[Given information]
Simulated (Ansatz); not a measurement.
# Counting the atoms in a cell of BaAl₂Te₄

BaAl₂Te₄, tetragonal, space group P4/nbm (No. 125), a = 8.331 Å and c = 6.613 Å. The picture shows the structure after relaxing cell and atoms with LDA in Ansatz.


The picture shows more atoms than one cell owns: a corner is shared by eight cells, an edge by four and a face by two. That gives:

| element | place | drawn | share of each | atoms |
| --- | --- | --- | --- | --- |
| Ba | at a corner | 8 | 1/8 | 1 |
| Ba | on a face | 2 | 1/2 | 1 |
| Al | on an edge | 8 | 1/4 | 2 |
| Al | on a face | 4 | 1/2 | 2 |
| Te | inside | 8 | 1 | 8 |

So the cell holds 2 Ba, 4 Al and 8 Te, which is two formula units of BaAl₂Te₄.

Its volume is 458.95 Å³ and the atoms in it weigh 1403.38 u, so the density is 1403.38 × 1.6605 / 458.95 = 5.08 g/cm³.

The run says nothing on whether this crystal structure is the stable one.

[Assignment] Exactly as written, please transcribe the lines from the start of the records above to the line that holds "Its volume is", both ends included.

[Task output]
Simulated (Ansatz); not a measurement.
# Counting the atoms in a cell of BaAl₂Te₄

BaAl₂Te₄, tetragonal, space group P4/nbm (No. 125), a = 8.331 Å and c = 6.613 Å. The picture shows the structure after relaxing cell and atoms with LDA in Ansatz.


The picture shows more atoms than one cell owns: a corner is shared by eight cells, an edge by four and a face by two. That gives:

| element | place | drawn | share of each | atoms |
| --- | --- | --- | --- | --- |
| Ba | at a corner | 8 | 1/8 | 1 |
| Ba | on a face | 2 | 1/2 | 1 |
| Al | on an edge | 8 | 1/4 | 2 |
| Al | on a face | 4 | 1/2 | 2 |
| Te | inside | 8 | 1 | 8 |

So the cell holds 2 Ba, 4 Al and 8 Te, which is two formula units of BaAl₂Te₄.

Its volume is 458.95 Å³ and the atoms in it weigh 1403.38 u, so the density is 1403.38 × 1.6605 / 458.95 = 5.08 g/cm³.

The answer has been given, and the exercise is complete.